WORK ITEM —
Set down the material exactly, keeping every line whole.

DATA PROVIDED —
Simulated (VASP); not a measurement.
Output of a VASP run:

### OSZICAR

WRITTEN RESPONSE —
Simulated (VASP); not a measurement.
Output of a VASP run:

### OSZICAR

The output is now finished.